• • •

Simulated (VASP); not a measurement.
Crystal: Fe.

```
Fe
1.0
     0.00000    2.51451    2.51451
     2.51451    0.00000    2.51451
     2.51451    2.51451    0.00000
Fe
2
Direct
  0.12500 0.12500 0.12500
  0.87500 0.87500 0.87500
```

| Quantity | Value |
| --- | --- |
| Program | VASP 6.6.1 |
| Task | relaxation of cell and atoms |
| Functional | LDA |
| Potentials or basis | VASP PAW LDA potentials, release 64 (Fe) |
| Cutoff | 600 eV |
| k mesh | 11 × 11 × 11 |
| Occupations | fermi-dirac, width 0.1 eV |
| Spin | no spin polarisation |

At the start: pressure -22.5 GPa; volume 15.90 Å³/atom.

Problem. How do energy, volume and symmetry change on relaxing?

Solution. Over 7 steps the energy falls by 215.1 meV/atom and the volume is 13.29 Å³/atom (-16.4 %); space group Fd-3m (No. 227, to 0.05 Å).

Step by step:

• • •

Requirement
Could the data above be set down exactly, in full?

Answer section
Simulated (VASP); not a measurement.
Crystal: Fe.

```
Fe
1.0
     0.00000    2.51451    2.51451
     2.51451    0.00000    2.51451
     2.51451    2.51451    0.00000
Fe
2
Direct
  0.12500 0.12500 0.12500
  0.87500 0.87500 0.87500
```

| Quantity | Value |
| --- | --- |
| Program | VASP 6.6.1 |
| Task | relaxation of cell and atoms |
| Functional | LDA |
| Potentials or basis | VASP PAW LDA potentials, release 64 (Fe) |
| Cutoff | 600 eV |
| k mesh | 11 × 11 × 11 |
| Occupations | fermi-dirac, width 0.1 eV |
| Spin | no spin polarisation |

At the start: pressure -22.5 GPa; volume 15.90 Å³/atom.

Problem. How do energy, volume and symmetry change on relaxing?

Solution. Over 7 steps the energy falls by 215.1 meV/atom and the volume is 13.29 Å³/atom (-16.4 %); space group Fd-3m (No. 227, to 0.05 Å).

Step by step:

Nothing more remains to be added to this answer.